### EXTRACTED ENTRIES ###

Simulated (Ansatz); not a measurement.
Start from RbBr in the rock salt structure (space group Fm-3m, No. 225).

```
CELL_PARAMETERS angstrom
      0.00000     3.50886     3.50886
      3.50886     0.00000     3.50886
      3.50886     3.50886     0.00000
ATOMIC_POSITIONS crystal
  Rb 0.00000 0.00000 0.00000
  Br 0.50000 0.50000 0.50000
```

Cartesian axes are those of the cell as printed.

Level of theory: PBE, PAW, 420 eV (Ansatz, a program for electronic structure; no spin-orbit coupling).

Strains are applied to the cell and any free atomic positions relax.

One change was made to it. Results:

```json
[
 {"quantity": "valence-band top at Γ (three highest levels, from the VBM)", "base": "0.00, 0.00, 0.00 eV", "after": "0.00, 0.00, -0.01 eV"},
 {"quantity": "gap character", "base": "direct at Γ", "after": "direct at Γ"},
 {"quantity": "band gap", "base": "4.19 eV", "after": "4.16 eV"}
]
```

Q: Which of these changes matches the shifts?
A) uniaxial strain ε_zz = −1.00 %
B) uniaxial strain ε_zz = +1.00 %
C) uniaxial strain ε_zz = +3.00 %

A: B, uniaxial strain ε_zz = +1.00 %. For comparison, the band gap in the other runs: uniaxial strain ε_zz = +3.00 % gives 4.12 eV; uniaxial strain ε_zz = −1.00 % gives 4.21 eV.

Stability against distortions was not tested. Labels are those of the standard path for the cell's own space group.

###

- [BRIEF] Your answer should be exactly the lines of the data above, from the first through the line containing "Level of theory: PBE, PAW, 420".

- [SOLUTION]
Simulated (Ansatz); not a measurement.
Start from RbBr in the rock salt structure (space group Fm-3m, No. 225).

```
CELL_PARAMETERS angstrom
      0.00000     3.50886     3.50886
      3.50886     0.00000     3.50886
      3.50886     3.50886     0.00000
ATOMIC_POSITIONS crystal
  Rb 0.00000 0.00000 0.00000
  Br 0.50000 0.50000 0.50000
```

Cartesian axes are those of the cell as printed.

Level of theory: PBE, PAW, 420 eV (Ansatz, a program for electronic structure; no spin-orbit coupling).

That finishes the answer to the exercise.